___ RECORDS SHOWN

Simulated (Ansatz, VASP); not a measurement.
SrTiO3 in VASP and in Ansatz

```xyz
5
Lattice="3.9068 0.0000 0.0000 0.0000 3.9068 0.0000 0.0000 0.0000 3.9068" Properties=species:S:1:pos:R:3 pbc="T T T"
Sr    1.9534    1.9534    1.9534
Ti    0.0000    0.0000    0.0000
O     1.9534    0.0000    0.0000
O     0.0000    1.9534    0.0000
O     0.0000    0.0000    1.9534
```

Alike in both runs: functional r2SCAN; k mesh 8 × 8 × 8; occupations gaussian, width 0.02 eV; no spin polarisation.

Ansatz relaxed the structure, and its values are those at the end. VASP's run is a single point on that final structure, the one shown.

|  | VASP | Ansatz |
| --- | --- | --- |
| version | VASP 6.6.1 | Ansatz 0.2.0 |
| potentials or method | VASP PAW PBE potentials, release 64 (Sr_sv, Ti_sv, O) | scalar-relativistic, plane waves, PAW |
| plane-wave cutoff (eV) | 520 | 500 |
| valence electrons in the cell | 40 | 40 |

______

**REQUIREMENT**
Each line above needs to be repeated exactly, with nothing omitted.

**TASK RESPONSE**
Simulated (Ansatz, VASP); not a measurement.
SrTiO3 in VASP and in Ansatz

```xyz
5
Lattice="3.9068 0.0000 0.0000 0.0000 3.9068 0.0000 0.0000 0.0000 3.9068" Properties=species:S:1:pos:R:3 pbc="T T T"
Sr    1.9534    1.9534    1.9534
Ti    0.0000    0.0000    0.0000
O     1.9534    0.0000    0.0000
O     0.0000    1.9534    0.0000
O     0.0000    0.0000    1.9534
```

Alike in both runs: functional r2SCAN; k mesh 8 × 8 × 8; occupations gaussian, width 0.02 eV; no spin polarisation.

Ansatz relaxed the structure, and its values are those at the end. VASP's run is a single point on that final structure, the one shown.

|  | VASP | Ansatz |
| --- | --- | --- |
| version | VASP 6.6.1 | Ansatz 0.2.0 |
| potentials or method | VASP PAW PBE potentials, release 64 (Sr_sv, Ti_sv, O) | scalar-relativistic, plane waves, PAW |
| plane-wave cutoff (eV) | 520 | 500 |
| valence electrons in the cell | 40 | 40 |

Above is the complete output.